• ACTION ITEM:
Up to and including the line that contains "A: The run stopped", write out each line of the material from its first line, exactly.

• SUPPLIED ENTRIES:
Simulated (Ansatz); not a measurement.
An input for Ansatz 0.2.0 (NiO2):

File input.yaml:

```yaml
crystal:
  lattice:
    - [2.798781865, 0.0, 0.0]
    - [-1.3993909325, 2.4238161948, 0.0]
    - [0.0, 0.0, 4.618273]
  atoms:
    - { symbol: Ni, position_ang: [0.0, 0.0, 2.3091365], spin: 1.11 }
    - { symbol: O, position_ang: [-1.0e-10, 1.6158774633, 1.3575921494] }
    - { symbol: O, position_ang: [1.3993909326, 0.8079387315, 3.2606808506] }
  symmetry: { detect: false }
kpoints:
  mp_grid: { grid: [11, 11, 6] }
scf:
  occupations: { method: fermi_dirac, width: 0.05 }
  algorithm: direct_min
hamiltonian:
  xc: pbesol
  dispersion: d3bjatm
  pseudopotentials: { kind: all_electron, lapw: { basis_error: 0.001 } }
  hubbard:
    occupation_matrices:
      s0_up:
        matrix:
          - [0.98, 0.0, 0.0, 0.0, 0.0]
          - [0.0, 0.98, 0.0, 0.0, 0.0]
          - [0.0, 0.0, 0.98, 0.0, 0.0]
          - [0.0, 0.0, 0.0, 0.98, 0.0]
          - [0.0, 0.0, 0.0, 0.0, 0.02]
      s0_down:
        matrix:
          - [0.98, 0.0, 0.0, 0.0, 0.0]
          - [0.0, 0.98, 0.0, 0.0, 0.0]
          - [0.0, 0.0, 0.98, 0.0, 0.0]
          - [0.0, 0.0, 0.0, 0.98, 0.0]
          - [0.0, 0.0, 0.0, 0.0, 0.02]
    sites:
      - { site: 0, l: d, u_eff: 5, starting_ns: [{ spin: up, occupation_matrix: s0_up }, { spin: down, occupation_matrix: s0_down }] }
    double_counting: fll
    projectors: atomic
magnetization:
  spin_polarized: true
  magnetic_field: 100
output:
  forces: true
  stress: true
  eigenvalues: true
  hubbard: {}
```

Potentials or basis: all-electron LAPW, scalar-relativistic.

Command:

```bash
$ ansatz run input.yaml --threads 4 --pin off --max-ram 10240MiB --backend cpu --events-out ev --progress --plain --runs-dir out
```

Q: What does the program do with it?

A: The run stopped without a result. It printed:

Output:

• EXPECTED ANSWER:
Simulated (Ansatz); not a measurement.
An input for Ansatz 0.2.0 (NiO2):

File input.yaml:

```yaml
crystal:
  lattice:
    - [2.798781865, 0.0, 0.0]
    - [-1.3993909325, 2.4238161948, 0.0]
    - [0.0, 0.0, 4.618273]
  atoms:
    - { symbol: Ni, position_ang: [0.0, 0.0, 2.3091365], spin: 1.11 }
    - { symbol: O, position_ang: [-1.0e-10, 1.6158774633, 1.3575921494] }
    - { symbol: O, position_ang: [1.3993909326, 0.8079387315, 3.2606808506] }
  symmetry: { detect: false }
kpoints:
  mp_grid: { grid: [11, 11, 6] }
scf:
  occupations: { method: fermi_dirac, width: 0.05 }
  algorithm: direct_min
hamiltonian:
  xc: pbesol
  dispersion: d3bjatm
  pseudopotentials: { kind: all_electron, lapw: { basis_error: 0.001 } }
  hubbard:
    occupation_matrices:
      s0_up:
        matrix:
          - [0.98, 0.0, 0.0, 0.0, 0.0]
          - [0.0, 0.98, 0.0, 0.0, 0.0]
          - [0.0, 0.0, 0.98, 0.0, 0.0]
          - [0.0, 0.0, 0.0, 0.98, 0.0]
          - [0.0, 0.0, 0.0, 0.0, 0.02]
      s0_down:
        matrix:
          - [0.98, 0.0, 0.0, 0.0, 0.0]
          - [0.0, 0.98, 0.0, 0.0, 0.0]
          - [0.0, 0.0, 0.98, 0.0, 0.0]
          - [0.0, 0.0, 0.0, 0.98, 0.0]
          - [0.0, 0.0, 0.0, 0.0, 0.02]
    sites:
      - { site: 0, l: d, u_eff: 5, starting_ns: [{ spin: up, occupation_matrix: s0_up }, { spin: down, occupation_matrix: s0_down }] }
    double_counting: fll
    projectors: atomic
magnetization:
  spin_polarized: true
  magnetic_field: 100
output:
  forces: true
  stress: true
  eigenvalues: true
  hubbard: {}
```

Potentials or basis: all-electron LAPW, scalar-relativistic.

Command:

```bash
$ ansatz run input.yaml --threads 4 --pin off --max-ram 10240MiB --backend cpu --events-out ev --progress --plain --runs-dir out
```

Q: What does the program do with it?

A: The run stopped without a result. It printed:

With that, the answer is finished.